◆ **Assignment**: Your answer should be the exact lines of the data below from the one containing "(2) N[Si@@]1(F)CO[SiH2]1" through the one containing "(3) [H]/N=C/[Si@@](O)(F)[SiH3]"; please include nothing else.

◆ **Record extracts**:
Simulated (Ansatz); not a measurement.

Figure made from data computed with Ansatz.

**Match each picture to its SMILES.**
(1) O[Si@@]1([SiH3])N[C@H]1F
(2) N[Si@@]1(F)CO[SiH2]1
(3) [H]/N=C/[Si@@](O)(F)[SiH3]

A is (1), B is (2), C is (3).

◆ **Answer box**:
(2) N[Si@@]1(F)CO[SiH2]1
(3) [H]/N=C/[Si@@](O)(F)[SiH3]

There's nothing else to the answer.